§ **Exercise**: Would you print the material exactly, starting at its first line and ending at the line holding "2 further runs"?

§ **Data provided**:
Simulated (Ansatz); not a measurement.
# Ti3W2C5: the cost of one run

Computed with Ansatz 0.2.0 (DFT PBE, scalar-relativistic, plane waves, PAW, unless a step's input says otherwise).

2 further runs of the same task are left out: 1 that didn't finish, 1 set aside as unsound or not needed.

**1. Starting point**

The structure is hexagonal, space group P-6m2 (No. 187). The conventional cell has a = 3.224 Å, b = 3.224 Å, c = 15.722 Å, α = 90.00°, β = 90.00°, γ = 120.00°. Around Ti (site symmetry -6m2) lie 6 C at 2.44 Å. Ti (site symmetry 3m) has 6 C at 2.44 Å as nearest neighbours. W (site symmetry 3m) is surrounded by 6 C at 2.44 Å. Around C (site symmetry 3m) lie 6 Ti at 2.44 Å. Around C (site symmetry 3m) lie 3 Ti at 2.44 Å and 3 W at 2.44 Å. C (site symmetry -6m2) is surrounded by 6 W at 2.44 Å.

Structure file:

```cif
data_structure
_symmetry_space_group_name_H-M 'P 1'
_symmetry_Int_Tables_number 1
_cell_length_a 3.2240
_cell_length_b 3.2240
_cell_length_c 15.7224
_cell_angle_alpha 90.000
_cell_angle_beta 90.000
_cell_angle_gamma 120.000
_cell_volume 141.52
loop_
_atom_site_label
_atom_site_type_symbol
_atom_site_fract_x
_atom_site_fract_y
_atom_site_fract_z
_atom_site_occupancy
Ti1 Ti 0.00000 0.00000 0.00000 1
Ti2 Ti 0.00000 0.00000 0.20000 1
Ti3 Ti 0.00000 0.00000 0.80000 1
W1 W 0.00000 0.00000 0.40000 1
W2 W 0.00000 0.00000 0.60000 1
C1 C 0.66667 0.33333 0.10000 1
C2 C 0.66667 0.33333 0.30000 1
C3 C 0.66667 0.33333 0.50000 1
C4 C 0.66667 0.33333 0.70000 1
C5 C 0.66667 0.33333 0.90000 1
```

§ **Expected answer**:
Simulated (Ansatz); not a measurement.
# Ti3W2C5: the cost of one run

Computed with Ansatz 0.2.0 (DFT PBE, scalar-relativistic, plane waves, PAW, unless a step's input says otherwise).

2 further runs of the same task are left out: 1 that didn't finish, 1 set aside as unsound or not needed.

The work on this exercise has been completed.